=== Task item ===
Restate the records underneath, keeping each one exactly the same.

=== Exercise data ===
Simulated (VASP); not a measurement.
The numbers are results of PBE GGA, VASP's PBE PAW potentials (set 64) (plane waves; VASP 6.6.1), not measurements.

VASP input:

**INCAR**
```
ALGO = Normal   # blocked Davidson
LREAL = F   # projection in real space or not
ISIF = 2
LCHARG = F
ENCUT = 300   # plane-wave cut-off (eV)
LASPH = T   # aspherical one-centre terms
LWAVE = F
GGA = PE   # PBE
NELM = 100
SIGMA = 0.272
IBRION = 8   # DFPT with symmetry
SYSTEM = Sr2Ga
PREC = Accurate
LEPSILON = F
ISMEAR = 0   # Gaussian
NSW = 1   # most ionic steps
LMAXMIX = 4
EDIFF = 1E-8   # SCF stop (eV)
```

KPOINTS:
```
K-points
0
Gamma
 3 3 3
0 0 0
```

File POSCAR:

=== Your response ===
Simulated (VASP); not a measurement.
The numbers are results of PBE GGA, VASP's PBE PAW potentials (set 64) (plane waves; VASP 6.6.1), not measurements.

VASP input:

**INCAR**
```
ALGO = Normal   # blocked Davidson
LREAL = F   # projection in real space or not
ISIF = 2
LCHARG = F
ENCUT = 300   # plane-wave cut-off (eV)
LASPH = T   # aspherical one-centre terms
LWAVE = F
GGA = PE   # PBE
NELM = 100
SIGMA = 0.272
IBRION = 8   # DFPT with symmetry
SYSTEM = Sr2Ga
PREC = Accurate
LEPSILON = F
ISMEAR = 0   # Gaussian
NSW = 1   # most ionic steps
LMAXMIX = 4
EDIFF = 1E-8   # SCF stop (eV)
```

KPOINTS:
```
K-points
0
Gamma
 3 3 3
0 0 0
```

File POSCAR:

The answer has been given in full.